### TASK ITEM
Out of the material that follows, write out exactly the lines from the line with "System: CoCl2, a" to the line with "Plain SCF: the", both ends included, and no others.

==== DATA FOR ANALYSIS ====

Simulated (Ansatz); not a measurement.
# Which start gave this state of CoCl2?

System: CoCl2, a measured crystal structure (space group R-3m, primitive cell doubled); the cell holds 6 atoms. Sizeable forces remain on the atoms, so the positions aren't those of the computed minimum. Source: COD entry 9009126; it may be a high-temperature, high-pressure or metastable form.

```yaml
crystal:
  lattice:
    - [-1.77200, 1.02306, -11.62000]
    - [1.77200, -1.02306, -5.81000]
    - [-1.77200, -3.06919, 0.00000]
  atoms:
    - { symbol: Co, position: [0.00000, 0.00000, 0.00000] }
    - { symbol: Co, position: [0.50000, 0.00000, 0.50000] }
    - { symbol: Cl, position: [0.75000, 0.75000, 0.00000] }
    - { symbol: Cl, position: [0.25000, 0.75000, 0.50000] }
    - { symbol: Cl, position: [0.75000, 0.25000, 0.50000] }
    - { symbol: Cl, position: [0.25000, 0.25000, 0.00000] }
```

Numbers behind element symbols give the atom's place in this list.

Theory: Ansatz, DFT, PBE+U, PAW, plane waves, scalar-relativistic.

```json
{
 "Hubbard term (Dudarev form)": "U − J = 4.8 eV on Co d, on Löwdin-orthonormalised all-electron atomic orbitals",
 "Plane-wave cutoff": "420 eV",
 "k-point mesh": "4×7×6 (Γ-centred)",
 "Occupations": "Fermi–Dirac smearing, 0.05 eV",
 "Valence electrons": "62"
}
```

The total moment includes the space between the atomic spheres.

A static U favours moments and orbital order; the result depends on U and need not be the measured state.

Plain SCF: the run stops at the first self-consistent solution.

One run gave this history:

====

### TASK SOLUTION
System: CoCl2, a measured crystal structure (space group R-3m, primitive cell doubled); the cell holds 6 atoms. Sizeable forces remain on the atoms, so the positions aren't those of the computed minimum. Source: COD entry 9009126; it may be a high-temperature, high-pressure or metastable form.

```yaml
crystal:
  lattice:
    - [-1.77200, 1.02306, -11.62000]
    - [1.77200, -1.02306, -5.81000]
    - [-1.77200, -3.06919, 0.00000]
  atoms:
    - { symbol: Co, position: [0.00000, 0.00000, 0.00000] }
    - { symbol: Co, position: [0.50000, 0.00000, 0.50000] }
    - { symbol: Cl, position: [0.75000, 0.75000, 0.00000] }
    - { symbol: Cl, position: [0.25000, 0.75000, 0.50000] }
    - { symbol: Cl, position: [0.75000, 0.25000, 0.50000] }
    - { symbol: Cl, position: [0.25000, 0.25000, 0.00000] }
```

Numbers behind element symbols give the atom's place in this list.

Theory: Ansatz, DFT, PBE+U, PAW, plane waves, scalar-relativistic.

```json
{
 "Hubbard term (Dudarev form)": "U − J = 4.8 eV on Co d, on Löwdin-orthonormalised all-electron atomic orbitals",
 "Plane-wave cutoff": "420 eV",
 "k-point mesh": "4×7×6 (Γ-centred)",
 "Occupations": "Fermi–Dirac smearing, 0.05 eV",
 "Valence electrons": "62"
}
```

The total moment includes the space between the atomic spheres.

A static U favours moments and orbital order; the result depends on U and need not be the measured state.

Plain SCF: the run stops at the first self-consistent solution.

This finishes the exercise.